Brief: Output the data in full and exactly as presented.

Supplied records:
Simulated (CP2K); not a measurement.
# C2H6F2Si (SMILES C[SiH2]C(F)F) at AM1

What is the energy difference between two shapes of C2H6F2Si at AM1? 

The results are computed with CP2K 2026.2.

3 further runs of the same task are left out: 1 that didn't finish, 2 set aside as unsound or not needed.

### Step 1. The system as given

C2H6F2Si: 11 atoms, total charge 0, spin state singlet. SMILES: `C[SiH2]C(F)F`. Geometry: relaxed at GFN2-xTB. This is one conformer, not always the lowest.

Answer box:
Simulated (CP2K); not a measurement.
# C2H6F2Si (SMILES C[SiH2]C(F)F) at AM1

What is the energy difference between two shapes of C2H6F2Si at AM1? 

The results are computed with CP2K 2026.2.

3 further runs of the same task are left out: 1 that didn't finish, 2 set aside as unsound or not needed.

### Step 1. The system as given

C2H6F2Si: 11 atoms, total charge 0, spin state singlet. SMILES: `C[SiH2]C(F)F`. Geometry: relaxed at GFN2-xTB. This is one conformer, not always the lowest.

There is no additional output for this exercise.